__TASK ITEM__.
What appears from the first line of the data below through the line containing "The run was", both included, should be copied exactly, and nothing else.

__DATA PROVIDED__.
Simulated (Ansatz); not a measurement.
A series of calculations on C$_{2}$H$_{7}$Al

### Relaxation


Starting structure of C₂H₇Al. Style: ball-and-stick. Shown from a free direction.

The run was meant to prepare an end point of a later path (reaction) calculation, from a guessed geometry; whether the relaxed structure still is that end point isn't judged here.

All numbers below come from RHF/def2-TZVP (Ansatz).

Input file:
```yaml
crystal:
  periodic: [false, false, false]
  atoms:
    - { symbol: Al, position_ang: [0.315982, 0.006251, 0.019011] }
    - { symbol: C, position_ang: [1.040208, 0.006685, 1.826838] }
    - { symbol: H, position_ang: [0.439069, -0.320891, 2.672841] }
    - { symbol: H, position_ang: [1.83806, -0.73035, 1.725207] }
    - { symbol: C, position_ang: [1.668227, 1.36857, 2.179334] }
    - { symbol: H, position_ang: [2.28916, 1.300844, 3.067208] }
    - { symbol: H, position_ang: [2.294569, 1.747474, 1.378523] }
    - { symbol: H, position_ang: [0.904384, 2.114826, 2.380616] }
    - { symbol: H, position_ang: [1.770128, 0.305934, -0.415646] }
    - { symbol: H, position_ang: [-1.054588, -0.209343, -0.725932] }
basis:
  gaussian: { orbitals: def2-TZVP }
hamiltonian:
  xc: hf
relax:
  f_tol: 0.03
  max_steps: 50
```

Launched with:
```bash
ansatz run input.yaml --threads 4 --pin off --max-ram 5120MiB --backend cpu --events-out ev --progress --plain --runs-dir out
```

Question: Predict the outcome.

__WORKED SOLUTION__.
Simulated (Ansatz); not a measurement.
A series of calculations on C$_{2}$H$_{7}$Al

### Relaxation


Starting structure of C₂H₇Al. Style: ball-and-stick. Shown from a free direction.

The run was meant to prepare an end point of a later path (reaction) calculation, from a guessed geometry; whether the relaxed structure still is that end point isn't judged here.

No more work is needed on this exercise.